(Listed records):
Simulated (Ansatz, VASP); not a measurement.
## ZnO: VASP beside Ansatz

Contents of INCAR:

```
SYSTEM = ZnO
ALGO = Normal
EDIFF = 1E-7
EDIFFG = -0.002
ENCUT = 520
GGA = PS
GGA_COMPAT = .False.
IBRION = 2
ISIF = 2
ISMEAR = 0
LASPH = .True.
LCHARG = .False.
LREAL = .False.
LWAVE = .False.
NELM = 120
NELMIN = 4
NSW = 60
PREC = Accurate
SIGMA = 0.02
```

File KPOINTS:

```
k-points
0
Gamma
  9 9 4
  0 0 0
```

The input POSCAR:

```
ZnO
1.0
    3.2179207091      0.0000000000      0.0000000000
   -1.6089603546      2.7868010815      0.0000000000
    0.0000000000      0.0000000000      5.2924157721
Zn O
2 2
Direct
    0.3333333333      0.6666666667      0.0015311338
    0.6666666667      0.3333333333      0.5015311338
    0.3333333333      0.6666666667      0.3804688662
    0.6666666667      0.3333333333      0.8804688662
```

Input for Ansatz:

(Work item): The records above are to be set down again exactly as written.

(Solution):
Simulated (Ansatz, VASP); not a measurement.
## ZnO: VASP beside Ansatz

Contents of INCAR:

```
SYSTEM = ZnO
ALGO = Normal
EDIFF = 1E-7
EDIFFG = -0.002
ENCUT = 520
GGA = PS
GGA_COMPAT = .False.
IBRION = 2
ISIF = 2
ISMEAR = 0
LASPH = .True.
LCHARG = .False.
LREAL = .False.
LWAVE = .False.
NELM = 120
NELMIN = 4
NSW = 60
PREC = Accurate
SIGMA = 0.02
```

File KPOINTS:

```
k-points
0
Gamma
  9 9 4
  0 0 0
```

The input POSCAR:

```
ZnO
1.0
    3.2179207091      0.0000000000      0.0000000000
   -1.6089603546      2.7868010815      0.0000000000
    0.0000000000      0.0000000000      5.2924157721
Zn O
2 2
Direct
    0.3333333333      0.6666666667      0.0015311338
    0.6666666667      0.3333333333      0.5015311338
    0.3333333333      0.6666666667      0.3804688662
    0.6666666667      0.3333333333      0.8804688662
```

Input for Ansatz:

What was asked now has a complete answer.